▸ Data extracts
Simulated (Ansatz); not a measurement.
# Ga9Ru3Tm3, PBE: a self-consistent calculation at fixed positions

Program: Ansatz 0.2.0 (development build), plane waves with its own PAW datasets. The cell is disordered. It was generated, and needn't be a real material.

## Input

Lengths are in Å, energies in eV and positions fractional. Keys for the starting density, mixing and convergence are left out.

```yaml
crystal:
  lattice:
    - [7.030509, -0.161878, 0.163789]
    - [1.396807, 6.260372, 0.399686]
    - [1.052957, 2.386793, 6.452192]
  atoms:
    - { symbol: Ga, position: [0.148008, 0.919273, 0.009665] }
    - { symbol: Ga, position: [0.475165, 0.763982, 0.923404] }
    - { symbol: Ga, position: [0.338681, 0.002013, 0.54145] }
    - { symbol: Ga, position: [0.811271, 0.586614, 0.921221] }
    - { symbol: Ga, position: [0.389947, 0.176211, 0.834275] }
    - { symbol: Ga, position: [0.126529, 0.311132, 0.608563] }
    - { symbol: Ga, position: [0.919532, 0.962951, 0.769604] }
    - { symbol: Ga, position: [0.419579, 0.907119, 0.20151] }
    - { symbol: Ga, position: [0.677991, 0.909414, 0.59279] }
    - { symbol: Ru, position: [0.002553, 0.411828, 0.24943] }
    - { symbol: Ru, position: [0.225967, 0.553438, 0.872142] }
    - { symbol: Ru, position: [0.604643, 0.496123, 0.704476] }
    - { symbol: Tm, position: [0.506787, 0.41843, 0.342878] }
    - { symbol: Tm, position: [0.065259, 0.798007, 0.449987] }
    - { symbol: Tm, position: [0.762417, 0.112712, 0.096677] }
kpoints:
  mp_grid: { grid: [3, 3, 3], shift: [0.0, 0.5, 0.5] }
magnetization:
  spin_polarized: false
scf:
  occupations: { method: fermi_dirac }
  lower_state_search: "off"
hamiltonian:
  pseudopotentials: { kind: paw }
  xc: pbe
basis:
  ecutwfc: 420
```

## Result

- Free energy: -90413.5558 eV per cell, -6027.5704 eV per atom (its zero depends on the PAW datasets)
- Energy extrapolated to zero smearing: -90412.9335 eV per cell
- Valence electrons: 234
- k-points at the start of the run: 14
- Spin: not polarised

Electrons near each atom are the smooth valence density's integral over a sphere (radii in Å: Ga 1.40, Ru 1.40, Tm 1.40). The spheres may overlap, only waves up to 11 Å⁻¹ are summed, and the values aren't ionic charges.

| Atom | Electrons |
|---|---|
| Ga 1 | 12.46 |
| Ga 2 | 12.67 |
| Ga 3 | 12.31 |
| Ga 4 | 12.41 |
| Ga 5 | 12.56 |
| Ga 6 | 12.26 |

▸ Work request
Within the material above, output exactly the lines from the one with "Electrons near each" through the one with "5 | 12.56 |", end lines included, and nothing besides.

▸ Task response
Electrons near each atom are the smooth valence density's integral over a sphere (radii in Å: Ga 1.40, Ru 1.40, Tm 1.40). The spheres may overlap, only waves up to 11 Å⁻¹ are summed, and the values aren't ionic charges.

| Atom | Electrons |
|---|---|
| Ga 1 | 12.46 |
| Ga 2 | 12.67 |
| Ga 3 | 12.31 |
| Ga 4 | 12.41 |
| Ga 5 | 12.56 |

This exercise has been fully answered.